Your answer should be the lines below from the one holding "# LiInPt (P-6m2) in VASP: a series of runs" through the one holding "## Step 1: The cell of the first run", copied exactly and with nothing else.

------ MATERIAL SHOWN

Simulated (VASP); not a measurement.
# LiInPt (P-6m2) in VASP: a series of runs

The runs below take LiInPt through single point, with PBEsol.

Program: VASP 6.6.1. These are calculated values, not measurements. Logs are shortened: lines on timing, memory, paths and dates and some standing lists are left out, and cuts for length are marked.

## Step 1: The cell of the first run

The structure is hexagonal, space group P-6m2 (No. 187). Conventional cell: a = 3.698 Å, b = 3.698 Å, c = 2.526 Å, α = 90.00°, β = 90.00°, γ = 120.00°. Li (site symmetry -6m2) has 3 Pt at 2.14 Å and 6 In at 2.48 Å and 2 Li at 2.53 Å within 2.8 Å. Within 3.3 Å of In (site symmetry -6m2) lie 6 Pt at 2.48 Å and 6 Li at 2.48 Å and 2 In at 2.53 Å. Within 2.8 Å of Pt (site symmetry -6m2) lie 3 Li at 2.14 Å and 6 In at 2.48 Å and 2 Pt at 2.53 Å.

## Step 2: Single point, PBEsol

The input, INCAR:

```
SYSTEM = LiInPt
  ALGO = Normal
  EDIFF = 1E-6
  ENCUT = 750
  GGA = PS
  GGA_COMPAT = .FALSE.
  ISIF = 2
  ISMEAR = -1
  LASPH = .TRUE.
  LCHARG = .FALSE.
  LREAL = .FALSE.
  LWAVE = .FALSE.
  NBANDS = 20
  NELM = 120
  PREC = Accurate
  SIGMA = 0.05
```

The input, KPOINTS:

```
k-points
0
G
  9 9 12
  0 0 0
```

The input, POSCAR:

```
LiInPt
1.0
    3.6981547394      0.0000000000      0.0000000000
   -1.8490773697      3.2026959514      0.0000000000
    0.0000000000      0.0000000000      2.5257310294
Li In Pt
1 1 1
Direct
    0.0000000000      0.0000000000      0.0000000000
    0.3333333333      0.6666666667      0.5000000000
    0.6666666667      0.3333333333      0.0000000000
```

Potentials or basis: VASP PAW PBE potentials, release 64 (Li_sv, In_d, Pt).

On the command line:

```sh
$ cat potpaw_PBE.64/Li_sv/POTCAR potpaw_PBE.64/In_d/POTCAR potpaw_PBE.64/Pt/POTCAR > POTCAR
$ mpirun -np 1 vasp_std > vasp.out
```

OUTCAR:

------------

[EXERCISE RESPONSE]:
# LiInPt (P-6m2) in VASP: a series of runs

The runs below take LiInPt through single point, with PBEsol.

Program: VASP 6.6.1. These are calculated values, not measurements. Logs are shortened: lines on timing, memory, paths and dates and some standing lists are left out, and cuts for length are marked.

## Step 1: The cell of the first run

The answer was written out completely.